**Records shown**
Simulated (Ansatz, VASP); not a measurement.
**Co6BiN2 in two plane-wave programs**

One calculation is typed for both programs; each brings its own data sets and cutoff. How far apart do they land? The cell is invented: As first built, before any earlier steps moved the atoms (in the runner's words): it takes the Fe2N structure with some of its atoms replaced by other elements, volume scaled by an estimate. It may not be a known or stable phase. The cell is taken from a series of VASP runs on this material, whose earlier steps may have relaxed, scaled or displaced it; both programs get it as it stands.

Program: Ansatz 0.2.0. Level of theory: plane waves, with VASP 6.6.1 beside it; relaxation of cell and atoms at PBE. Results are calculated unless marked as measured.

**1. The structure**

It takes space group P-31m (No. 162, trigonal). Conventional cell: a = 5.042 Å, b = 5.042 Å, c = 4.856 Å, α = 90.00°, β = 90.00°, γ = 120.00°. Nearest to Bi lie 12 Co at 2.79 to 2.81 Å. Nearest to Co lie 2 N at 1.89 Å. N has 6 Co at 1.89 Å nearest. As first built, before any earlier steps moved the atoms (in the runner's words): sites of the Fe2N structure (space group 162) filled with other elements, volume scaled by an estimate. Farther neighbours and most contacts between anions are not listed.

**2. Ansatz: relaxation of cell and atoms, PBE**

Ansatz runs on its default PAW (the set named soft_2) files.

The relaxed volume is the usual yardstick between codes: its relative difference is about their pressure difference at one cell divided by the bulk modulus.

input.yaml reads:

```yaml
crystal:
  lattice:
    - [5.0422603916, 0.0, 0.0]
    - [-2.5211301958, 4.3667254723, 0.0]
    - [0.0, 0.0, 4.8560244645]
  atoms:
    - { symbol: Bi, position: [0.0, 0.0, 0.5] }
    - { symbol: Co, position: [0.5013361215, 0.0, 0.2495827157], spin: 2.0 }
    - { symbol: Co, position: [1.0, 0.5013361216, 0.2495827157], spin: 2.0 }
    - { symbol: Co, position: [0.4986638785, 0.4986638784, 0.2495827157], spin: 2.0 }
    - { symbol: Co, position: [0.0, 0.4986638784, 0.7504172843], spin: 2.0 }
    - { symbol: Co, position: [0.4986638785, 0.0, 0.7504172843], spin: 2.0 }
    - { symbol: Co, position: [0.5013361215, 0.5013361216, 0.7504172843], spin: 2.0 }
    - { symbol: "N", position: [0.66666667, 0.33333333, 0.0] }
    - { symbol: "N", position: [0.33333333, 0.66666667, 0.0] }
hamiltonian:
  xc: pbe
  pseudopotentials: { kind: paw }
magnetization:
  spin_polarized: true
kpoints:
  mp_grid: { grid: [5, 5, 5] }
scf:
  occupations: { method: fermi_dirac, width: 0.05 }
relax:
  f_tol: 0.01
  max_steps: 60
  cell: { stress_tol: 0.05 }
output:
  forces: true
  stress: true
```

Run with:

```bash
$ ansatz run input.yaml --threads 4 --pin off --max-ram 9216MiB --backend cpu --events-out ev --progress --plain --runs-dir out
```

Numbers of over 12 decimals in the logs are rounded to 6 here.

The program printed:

**Required action**
Within the listing above, locate the line containing "Ansatz runs on" and the line containing "Numbers of over". Reproduce those two lines and all lines between them exactly, with nothing added.

**Answer box**
Ansatz runs on its default PAW (the set named soft_2) files.

The relaxed volume is the usual yardstick between codes: its relative difference is about their pressure difference at one cell divided by the bulk modulus.

input.yaml reads:

```yaml
crystal:
  lattice:
    - [5.0422603916, 0.0, 0.0]
    - [-2.5211301958, 4.3667254723, 0.0]
    - [0.0, 0.0, 4.8560244645]
  atoms:
    - { symbol: Bi, position: [0.0, 0.0, 0.5] }
    - { symbol: Co, position: [0.5013361215, 0.0, 0.2495827157], spin: 2.0 }
    - { symbol: Co, position: [1.0, 0.5013361216, 0.2495827157], spin: 2.0 }
    - { symbol: Co, position: [0.4986638785, 0.4986638784, 0.2495827157], spin: 2.0 }
    - { symbol: Co, position: [0.0, 0.4986638784, 0.7504172843], spin: 2.0 }
    - { symbol: Co, position: [0.4986638785, 0.0, 0.7504172843], spin: 2.0 }
    - { symbol: Co, position: [0.5013361215, 0.5013361216, 0.7504172843], spin: 2.0 }
    - { symbol: "N", position: [0.66666667, 0.33333333, 0.0] }
    - { symbol: "N", position: [0.33333333, 0.66666667, 0.0] }
hamiltonian:
  xc: pbe
  pseudopotentials: { kind: paw }
magnetization:
  spin_polarized: true
kpoints:
  mp_grid: { grid: [5, 5, 5] }
scf:
  occupations: { method: fermi_dirac, width: 0.05 }
relax:
  f_tol: 0.01
  max_steps: 60
  cell: { stress_tol: 0.05 }
output:
  forces: true
  stress: true
```

Run with:

```bash
$ ansatz run input.yaml --threads 4 --pin off --max-ram 9216MiB --backend cpu --events-out ev --progress --plain --runs-dir out
```

Numbers of over 12 decimals in the logs are rounded to 6 here.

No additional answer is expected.